TASK ITEM - Line by line, copy the material that follows without leaving anything out.

(DATA PROVIDED)
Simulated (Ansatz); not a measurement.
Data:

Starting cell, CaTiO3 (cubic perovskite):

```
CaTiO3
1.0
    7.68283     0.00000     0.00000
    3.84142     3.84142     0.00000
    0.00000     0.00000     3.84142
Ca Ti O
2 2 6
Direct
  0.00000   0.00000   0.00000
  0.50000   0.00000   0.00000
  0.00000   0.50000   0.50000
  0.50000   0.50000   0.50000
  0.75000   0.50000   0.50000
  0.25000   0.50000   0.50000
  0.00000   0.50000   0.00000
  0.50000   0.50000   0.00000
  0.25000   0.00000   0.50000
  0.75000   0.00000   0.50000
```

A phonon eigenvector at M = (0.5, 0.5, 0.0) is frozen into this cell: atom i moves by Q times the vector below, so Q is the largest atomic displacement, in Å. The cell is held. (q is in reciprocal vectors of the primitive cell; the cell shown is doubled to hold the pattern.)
(End DATA PROVIDED)

RESULT -
Simulated (Ansatz); not a measurement.
Data:

Starting cell, CaTiO3 (cubic perovskite):

```
CaTiO3
1.0
    7.68283     0.00000     0.00000
    3.84142     3.84142     0.00000
    0.00000     0.00000     3.84142
Ca Ti O
2 2 6
Direct
  0.00000   0.00000   0.00000
  0.50000   0.00000   0.00000
  0.00000   0.50000   0.50000
  0.50000   0.50000   0.50000
  0.75000   0.50000   0.50000
  0.25000   0.50000   0.50000
  0.00000   0.50000   0.00000
  0.50000   0.50000   0.00000
  0.25000   0.00000   0.50000
  0.75000   0.00000   0.50000
```

A phonon eigenvector at M = (0.5, 0.5, 0.0) is frozen into this cell: atom i moves by Q times the vector below, so Q is the largest atomic displacement, in Å. The cell is held. (q is in reciprocal vectors of the primitive cell; the cell shown is doubled to hold the pattern.)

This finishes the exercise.